Work item: What appears in the data must be reproduced exactly.

Entries provided:
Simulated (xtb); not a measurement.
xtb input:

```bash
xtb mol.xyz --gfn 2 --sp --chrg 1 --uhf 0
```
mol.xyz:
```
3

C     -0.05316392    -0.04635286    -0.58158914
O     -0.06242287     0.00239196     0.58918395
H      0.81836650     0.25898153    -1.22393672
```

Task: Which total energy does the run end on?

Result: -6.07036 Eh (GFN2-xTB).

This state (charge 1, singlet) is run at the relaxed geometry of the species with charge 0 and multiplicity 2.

Written response:
Simulated (xtb); not a measurement.
xtb input:

```bash
xtb mol.xyz --gfn 2 --sp --chrg 1 --uhf 0
```
mol.xyz:
```
3

C     -0.05316392    -0.04635286    -0.58158914
O     -0.06242287     0.00239196     0.58918395
H      0.81836650     0.25898153    -1.22393672
```

Task: Which total energy does the run end on?

Result: -6.07036 Eh (GFN2-xTB).

This state (charge 1, singlet) is run at the relaxed geometry of the species with charge 0 and multiplicity 2.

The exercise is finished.